(Task item): Give back every record exactly as it reads.

+++ Recorded data +++

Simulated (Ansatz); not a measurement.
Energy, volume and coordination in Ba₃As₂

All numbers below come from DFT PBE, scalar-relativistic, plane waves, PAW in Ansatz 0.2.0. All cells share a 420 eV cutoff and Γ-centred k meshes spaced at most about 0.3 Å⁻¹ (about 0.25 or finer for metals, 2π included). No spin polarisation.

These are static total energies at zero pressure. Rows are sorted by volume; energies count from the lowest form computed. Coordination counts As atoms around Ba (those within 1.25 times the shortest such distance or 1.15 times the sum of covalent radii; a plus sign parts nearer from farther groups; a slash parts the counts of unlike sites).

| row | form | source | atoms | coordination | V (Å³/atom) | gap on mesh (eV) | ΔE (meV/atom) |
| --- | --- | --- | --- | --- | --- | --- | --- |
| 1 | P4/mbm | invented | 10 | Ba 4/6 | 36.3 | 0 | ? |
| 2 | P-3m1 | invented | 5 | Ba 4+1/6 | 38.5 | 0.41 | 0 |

+++

(Exercise output):
Simulated (Ansatz); not a measurement.
Energy, volume and coordination in Ba₃As₂

All numbers below come from DFT PBE, scalar-relativistic, plane waves, PAW in Ansatz 0.2.0. All cells share a 420 eV cutoff and Γ-centred k meshes spaced at most about 0.3 Å⁻¹ (about 0.25 or finer for metals, 2π included). No spin polarisation.

These are static total energies at zero pressure. Rows are sorted by volume; energies count from the lowest form computed. Coordination counts As atoms around Ba (those within 1.25 times the shortest such distance or 1.15 times the sum of covalent radii; a plus sign parts nearer from farther groups; a slash parts the counts of unlike sites).

| row | form | source | atoms | coordination | V (Å³/atom) | gap on mesh (eV) | ΔE (meV/atom) |
| --- | --- | --- | --- | --- | --- | --- | --- |
| 1 | P4/mbm | invented | 10 | Ba 4/6 | 36.3 | 0 | ? |
| 2 | P-3m1 | invented | 5 | Ba 4+1/6 | 38.5 | 0.41 | 0 |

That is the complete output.